Work task ▸ The data that follows is to be given again, exactly as written.

Provided data ▸
※

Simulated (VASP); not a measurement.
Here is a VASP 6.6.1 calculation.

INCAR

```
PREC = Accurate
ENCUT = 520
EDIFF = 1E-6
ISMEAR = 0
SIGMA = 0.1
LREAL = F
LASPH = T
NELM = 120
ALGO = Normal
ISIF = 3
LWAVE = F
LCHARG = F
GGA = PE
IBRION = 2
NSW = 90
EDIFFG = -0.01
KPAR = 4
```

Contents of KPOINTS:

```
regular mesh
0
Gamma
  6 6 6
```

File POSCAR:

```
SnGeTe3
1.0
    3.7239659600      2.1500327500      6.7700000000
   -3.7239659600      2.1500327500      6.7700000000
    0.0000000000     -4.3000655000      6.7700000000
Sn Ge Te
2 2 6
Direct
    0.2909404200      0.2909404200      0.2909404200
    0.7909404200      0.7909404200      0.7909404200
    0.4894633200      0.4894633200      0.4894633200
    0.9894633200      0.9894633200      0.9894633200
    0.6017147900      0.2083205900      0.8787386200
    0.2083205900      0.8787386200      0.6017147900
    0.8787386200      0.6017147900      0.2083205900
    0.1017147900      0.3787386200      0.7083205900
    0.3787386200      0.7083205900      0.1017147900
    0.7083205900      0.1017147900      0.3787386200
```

※

Response area ▸
Simulated (VASP); not a measurement.
Here is a VASP 6.6.1 calculation.

INCAR

```
PREC = Accurate
ENCUT = 520
EDIFF = 1E-6
ISMEAR = 0
SIGMA = 0.1
LREAL = F
LASPH = T
NELM = 120
ALGO = Normal
ISIF = 3
LWAVE = F
LCHARG = F
GGA = PE
IBRION = 2
NSW = 90
EDIFFG = -0.01
KPAR = 4
```

Contents of KPOINTS:

```
regular mesh
0
Gamma
  6 6 6
```

File POSCAR:

```
SnGeTe3
1.0
    3.7239659600      2.1500327500      6.7700000000
   -3.7239659600      2.1500327500      6.7700000000
    0.0000000000     -4.3000655000      6.7700000000
Sn Ge Te
2 2 6
Direct
    0.2909404200      0.2909404200      0.2909404200
    0.7909404200      0.7909404200      0.7909404200
    0.4894633200      0.4894633200      0.4894633200
    0.9894633200      0.9894633200      0.9894633200
    0.6017147900      0.2083205900      0.8787386200
    0.2083205900      0.8787386200      0.6017147900
    0.8787386200      0.6017147900      0.2083205900
    0.1017147900      0.3787386200      0.7083205900
    0.3787386200      0.7083205900      0.1017147900
    0.7083205900      0.1017147900      0.3787386200
```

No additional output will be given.